▶ RECORDED INFORMATION:

::::::::

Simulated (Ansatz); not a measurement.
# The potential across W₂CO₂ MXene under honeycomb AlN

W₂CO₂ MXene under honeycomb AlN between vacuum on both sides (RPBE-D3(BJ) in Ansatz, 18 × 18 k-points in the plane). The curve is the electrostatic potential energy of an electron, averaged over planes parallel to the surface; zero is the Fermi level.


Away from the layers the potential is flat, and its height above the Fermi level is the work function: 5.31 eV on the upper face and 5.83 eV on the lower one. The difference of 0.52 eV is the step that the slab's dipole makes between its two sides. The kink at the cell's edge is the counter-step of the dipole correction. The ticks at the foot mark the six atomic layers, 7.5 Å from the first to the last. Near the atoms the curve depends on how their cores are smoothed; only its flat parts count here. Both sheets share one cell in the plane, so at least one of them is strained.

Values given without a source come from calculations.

::::::::

▶ WORK TASK: The data above should be returned in full, exactly as written.

▶ SOLUTION:
Simulated (Ansatz); not a measurement.
# The potential across W₂CO₂ MXene under honeycomb AlN

W₂CO₂ MXene under honeycomb AlN between vacuum on both sides (RPBE-D3(BJ) in Ansatz, 18 × 18 k-points in the plane). The curve is the electrostatic potential energy of an electron, averaged over planes parallel to the surface; zero is the Fermi level.


Away from the layers the potential is flat, and its height above the Fermi level is the work function: 5.31 eV on the upper face and 5.83 eV on the lower one. The difference of 0.52 eV is the step that the slab's dipole makes between its two sides. The kink at the cell's edge is the counter-step of the dipole correction. The ticks at the foot mark the six atomic layers, 7.5 Å from the first to the last. Near the atoms the curve depends on how their cores are smoothed; only its flat parts count here. Both sheets share one cell in the plane, so at least one of them is strained.

Values given without a source come from calculations.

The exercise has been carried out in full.